**Assignment**
Beneath this task are records; print exactly the stretch of them from the line with "The 7 runs differ" through the line with "Figure 1. The", both ends included.

**Supplied records**
----------------------------------------
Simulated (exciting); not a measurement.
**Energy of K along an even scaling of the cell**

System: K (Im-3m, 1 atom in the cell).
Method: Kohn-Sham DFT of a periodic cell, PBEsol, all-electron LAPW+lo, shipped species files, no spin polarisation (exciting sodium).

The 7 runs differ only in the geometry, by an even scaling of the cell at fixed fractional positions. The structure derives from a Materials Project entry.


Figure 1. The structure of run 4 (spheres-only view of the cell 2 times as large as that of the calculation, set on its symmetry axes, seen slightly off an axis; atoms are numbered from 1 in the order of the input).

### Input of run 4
----------------------------------------

**Exercise response**
The 7 runs differ only in the geometry, by an even scaling of the cell at fixed fractional positions. The structure derives from a Materials Project entry.


Figure 1. The structure of run 4 (spheres-only view of the cell 2 times as large as that of the calculation, set on its symmetry axes, seen slightly off an axis; atoms are numbered from 1 in the order of the input).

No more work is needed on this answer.